* [Task item]: Repeat the entries below exactly and in full.

* [Provided data]:
=====
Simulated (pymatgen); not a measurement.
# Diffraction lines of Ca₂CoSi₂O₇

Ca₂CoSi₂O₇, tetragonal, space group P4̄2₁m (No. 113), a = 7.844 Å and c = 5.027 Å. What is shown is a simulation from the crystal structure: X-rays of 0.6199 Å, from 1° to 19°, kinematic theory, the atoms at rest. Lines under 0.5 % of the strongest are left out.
=====

* [Answer space]:
Simulated (pymatgen); not a measurement.
# Diffraction lines of Ca₂CoSi₂O₇

Ca₂CoSi₂O₇, tetragonal, space group P4̄2₁m (No. 113), a = 7.844 Å and c = 5.027 Å. What is shown is a simulation from the crystal structure: X-rays of 0.6199 Å, from 1° to 19°, kinematic theory, the atoms at rest. Lines under 0.5 % of the strongest are left out.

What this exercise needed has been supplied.